● ● ● ●

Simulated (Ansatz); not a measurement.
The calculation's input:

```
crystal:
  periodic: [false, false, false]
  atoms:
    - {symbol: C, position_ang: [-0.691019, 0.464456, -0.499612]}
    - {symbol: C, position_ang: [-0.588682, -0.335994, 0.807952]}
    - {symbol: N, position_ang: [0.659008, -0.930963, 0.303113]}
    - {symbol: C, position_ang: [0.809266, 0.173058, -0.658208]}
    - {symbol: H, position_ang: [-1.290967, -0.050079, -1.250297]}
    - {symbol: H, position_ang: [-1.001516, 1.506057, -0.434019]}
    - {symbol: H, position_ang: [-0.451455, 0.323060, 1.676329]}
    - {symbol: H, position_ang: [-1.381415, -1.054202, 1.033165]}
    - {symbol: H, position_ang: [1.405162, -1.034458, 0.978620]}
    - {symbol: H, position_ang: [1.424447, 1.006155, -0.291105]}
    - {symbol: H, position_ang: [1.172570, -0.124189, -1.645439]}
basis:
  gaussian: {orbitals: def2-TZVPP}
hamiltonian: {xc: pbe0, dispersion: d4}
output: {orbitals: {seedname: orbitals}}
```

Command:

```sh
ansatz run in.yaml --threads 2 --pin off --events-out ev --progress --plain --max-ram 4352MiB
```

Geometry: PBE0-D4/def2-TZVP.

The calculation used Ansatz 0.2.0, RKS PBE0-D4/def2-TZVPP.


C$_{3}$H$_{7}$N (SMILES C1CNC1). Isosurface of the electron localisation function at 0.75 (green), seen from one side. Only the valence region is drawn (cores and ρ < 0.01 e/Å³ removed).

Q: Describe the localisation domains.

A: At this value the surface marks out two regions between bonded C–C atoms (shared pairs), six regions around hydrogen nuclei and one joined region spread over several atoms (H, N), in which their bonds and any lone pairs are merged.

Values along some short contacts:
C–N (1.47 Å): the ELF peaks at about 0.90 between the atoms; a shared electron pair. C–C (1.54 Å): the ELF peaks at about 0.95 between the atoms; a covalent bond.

● ● ● ●

## ASSIGNMENT
Please restate only the opening stretch of the records above: every line from the first through the one containing "The calculation used", exactly as written.

## ANSWER SECTION
Simulated (Ansatz); not a measurement.
The calculation's input:

```
crystal:
  periodic: [false, false, false]
  atoms:
    - {symbol: C, position_ang: [-0.691019, 0.464456, -0.499612]}
    - {symbol: C, position_ang: [-0.588682, -0.335994, 0.807952]}
    - {symbol: N, position_ang: [0.659008, -0.930963, 0.303113]}
    - {symbol: C, position_ang: [0.809266, 0.173058, -0.658208]}
    - {symbol: H, position_ang: [-1.290967, -0.050079, -1.250297]}
    - {symbol: H, position_ang: [-1.001516, 1.506057, -0.434019]}
    - {symbol: H, position_ang: [-0.451455, 0.323060, 1.676329]}
    - {symbol: H, position_ang: [-1.381415, -1.054202, 1.033165]}
    - {symbol: H, position_ang: [1.405162, -1.034458, 0.978620]}
    - {symbol: H, position_ang: [1.424447, 1.006155, -0.291105]}
    - {symbol: H, position_ang: [1.172570, -0.124189, -1.645439]}
basis:
  gaussian: {orbitals: def2-TZVPP}
hamiltonian: {xc: pbe0, dispersion: d4}
output: {orbitals: {seedname: orbitals}}
```

Command:

```sh
ansatz run in.yaml --threads 2 --pin off --events-out ev --progress --plain --max-ram 4352MiB
```

Geometry: PBE0-D4/def2-TZVP.

The calculation used Ansatz 0.2.0, RKS PBE0-D4/def2-TZVPP.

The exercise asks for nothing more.